## Data supplied
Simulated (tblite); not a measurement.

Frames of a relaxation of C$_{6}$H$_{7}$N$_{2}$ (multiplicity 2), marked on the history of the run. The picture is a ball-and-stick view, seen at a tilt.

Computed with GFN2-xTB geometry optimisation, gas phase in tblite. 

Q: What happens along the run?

## Requirement
An exact transcription of the entries is needed, complete to the final line.

## Answer section
Simulated (tblite); not a measurement.

Frames of a relaxation of C$_{6}$H$_{7}$N$_{2}$ (multiplicity 2), marked on the history of the run. The picture is a ball-and-stick view, seen at a tilt.

Computed with GFN2-xTB geometry optimisation, gas phase in tblite. 

Q: What happens along the run?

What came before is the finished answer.